◆ **Data**
════

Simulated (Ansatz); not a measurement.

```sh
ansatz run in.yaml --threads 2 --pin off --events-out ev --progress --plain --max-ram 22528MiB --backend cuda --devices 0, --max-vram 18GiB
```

════

◆ **Assigned task**
Repeat the full set of records above character for character.

◆ **Answer space**
Simulated (Ansatz); not a measurement.

```sh
ansatz run in.yaml --threads 2 --pin off --events-out ev --progress --plain --max-ram 22528MiB --backend cuda --devices 0, --max-vram 18GiB
```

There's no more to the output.